# Work request
Up to and including the line with "The cell is", repeat every line of the listing exactly, beginning at the first.

# Extracted material
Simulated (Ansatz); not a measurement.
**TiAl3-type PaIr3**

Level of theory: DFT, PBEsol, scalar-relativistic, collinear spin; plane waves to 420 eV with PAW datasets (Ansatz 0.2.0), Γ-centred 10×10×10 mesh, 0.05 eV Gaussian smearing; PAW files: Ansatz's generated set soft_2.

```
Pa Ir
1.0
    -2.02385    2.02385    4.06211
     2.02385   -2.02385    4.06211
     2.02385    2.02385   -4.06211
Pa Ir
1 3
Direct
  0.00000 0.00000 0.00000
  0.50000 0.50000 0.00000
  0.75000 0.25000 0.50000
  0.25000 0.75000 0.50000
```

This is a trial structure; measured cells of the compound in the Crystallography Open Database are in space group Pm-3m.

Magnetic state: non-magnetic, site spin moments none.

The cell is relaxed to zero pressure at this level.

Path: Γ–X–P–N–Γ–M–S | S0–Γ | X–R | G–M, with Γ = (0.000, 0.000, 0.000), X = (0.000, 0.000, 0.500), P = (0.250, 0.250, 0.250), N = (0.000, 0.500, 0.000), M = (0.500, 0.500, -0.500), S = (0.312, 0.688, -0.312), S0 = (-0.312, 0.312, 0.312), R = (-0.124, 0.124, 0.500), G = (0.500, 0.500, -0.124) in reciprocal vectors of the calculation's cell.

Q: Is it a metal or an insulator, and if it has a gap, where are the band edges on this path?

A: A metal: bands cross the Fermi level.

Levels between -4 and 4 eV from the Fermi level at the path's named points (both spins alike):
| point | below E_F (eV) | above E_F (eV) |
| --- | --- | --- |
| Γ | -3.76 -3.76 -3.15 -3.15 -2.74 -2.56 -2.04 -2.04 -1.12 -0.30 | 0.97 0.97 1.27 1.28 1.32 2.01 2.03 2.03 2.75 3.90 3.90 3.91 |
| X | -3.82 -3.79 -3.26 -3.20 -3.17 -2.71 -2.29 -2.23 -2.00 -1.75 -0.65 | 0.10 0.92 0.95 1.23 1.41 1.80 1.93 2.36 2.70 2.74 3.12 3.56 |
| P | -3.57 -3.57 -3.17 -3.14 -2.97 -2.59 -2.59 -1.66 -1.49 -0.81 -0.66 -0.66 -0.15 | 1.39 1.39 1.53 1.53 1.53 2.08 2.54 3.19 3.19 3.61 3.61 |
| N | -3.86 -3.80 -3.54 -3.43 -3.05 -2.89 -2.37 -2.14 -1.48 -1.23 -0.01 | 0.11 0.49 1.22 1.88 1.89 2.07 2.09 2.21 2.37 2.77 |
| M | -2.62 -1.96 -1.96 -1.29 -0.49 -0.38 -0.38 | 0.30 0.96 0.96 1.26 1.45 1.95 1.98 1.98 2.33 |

# Your solution
Simulated (Ansatz); not a measurement.
**TiAl3-type PaIr3**

Level of theory: DFT, PBEsol, scalar-relativistic, collinear spin; plane waves to 420 eV with PAW datasets (Ansatz 0.2.0), Γ-centred 10×10×10 mesh, 0.05 eV Gaussian smearing; PAW files: Ansatz's generated set soft_2.

```
Pa Ir
1.0
    -2.02385    2.02385    4.06211
     2.02385   -2.02385    4.06211
     2.02385    2.02385   -4.06211
Pa Ir
1 3
Direct
  0.00000 0.00000 0.00000
  0.50000 0.50000 0.00000
  0.75000 0.25000 0.50000
  0.25000 0.75000 0.50000
```

This is a trial structure; measured cells of the compound in the Crystallography Open Database are in space group Pm-3m.

Magnetic state: non-magnetic, site spin moments none.

The cell is relaxed to zero pressure at this level.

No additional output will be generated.